• • • • •

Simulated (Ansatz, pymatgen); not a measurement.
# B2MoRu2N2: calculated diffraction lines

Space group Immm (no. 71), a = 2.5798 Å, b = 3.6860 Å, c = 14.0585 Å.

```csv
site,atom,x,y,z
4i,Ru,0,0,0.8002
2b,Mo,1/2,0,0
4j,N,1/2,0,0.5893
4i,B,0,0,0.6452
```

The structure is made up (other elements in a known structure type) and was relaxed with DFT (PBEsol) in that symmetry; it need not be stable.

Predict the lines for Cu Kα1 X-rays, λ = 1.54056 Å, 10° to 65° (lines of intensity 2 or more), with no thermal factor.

• • • • •

__ASSIGNED TASK__. Write the data out again, verbatim.

__WRITTEN ANSWER__.
Simulated (Ansatz, pymatgen); not a measurement.
# B2MoRu2N2: calculated diffraction lines

Space group Immm (no. 71), a = 2.5798 Å, b = 3.6860 Å, c = 14.0585 Å.

```csv
site,atom,x,y,z
4i,Ru,0,0,0.8002
2b,Mo,1/2,0,0
4j,N,1/2,0,0.5893
4i,B,0,0,0.6452
```

The structure is made up (other elements in a known structure type) and was relaxed with DFT (PBEsol) in that symmetry; it need not be stable.

Predict the lines for Cu Kα1 X-rays, λ = 1.54056 Å, 10° to 65° (lines of intensity 2 or more), with no thermal factor.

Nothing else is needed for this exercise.